|---|

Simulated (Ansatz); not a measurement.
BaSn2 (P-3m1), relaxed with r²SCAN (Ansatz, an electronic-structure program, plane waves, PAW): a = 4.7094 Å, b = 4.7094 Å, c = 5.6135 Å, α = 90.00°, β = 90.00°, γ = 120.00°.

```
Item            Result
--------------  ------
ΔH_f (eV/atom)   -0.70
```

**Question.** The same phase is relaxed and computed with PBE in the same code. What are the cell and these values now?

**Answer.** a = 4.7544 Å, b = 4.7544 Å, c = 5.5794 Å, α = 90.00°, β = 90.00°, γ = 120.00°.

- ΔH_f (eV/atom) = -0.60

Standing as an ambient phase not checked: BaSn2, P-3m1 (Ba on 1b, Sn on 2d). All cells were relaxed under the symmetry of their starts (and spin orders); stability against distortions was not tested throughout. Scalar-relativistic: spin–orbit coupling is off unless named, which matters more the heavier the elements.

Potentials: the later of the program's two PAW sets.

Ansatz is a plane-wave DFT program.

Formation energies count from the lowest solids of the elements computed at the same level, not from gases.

|---|

* _Work request_: In the data above, retype exactly and only the lines between the one holding "Potentials: the later" and the one holding "Ansatz is a plane-wave DFT program.", inclusive.

* _Exercise result_:
Potentials: the later of the program's two PAW sets.

Ansatz is a plane-wave DFT program.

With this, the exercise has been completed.